> [Task item] Each line of the data has to be retyped exactly as it is.

★ ★ ★

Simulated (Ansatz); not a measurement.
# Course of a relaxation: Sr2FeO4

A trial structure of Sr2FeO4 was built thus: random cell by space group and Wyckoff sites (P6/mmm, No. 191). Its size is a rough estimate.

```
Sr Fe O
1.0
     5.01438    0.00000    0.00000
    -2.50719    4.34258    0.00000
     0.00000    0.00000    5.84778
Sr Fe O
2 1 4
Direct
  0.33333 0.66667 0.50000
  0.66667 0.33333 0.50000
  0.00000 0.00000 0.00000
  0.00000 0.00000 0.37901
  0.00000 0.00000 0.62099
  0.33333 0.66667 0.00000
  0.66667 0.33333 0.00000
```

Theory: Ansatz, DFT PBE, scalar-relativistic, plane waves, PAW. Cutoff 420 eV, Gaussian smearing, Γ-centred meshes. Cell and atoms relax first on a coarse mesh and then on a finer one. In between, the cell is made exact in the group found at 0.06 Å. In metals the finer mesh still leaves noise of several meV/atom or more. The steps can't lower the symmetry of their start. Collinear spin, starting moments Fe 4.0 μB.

★ ★ ★

> [Answer space]
Simulated (Ansatz); not a measurement.
# Course of a relaxation: Sr2FeO4

A trial structure of Sr2FeO4 was built thus: random cell by space group and Wyckoff sites (P6/mmm, No. 191). Its size is a rough estimate.

```
Sr Fe O
1.0
     5.01438    0.00000    0.00000
    -2.50719    4.34258    0.00000
     0.00000    0.00000    5.84778
Sr Fe O
2 1 4
Direct
  0.33333 0.66667 0.50000
  0.66667 0.33333 0.50000
  0.00000 0.00000 0.00000
  0.00000 0.00000 0.37901
  0.00000 0.00000 0.62099
  0.33333 0.66667 0.00000
  0.66667 0.33333 0.00000
```

Theory: Ansatz, DFT PBE, scalar-relativistic, plane waves, PAW. Cutoff 420 eV, Gaussian smearing, Γ-centred meshes. Cell and atoms relax first on a coarse mesh and then on a finer one. In between, the cell is made exact in the group found at 0.06 Å. In metals the finer mesh still leaves noise of several meV/atom or more. The steps can't lower the symmetry of their start. Collinear spin, starting moments Fe 4.0 μB.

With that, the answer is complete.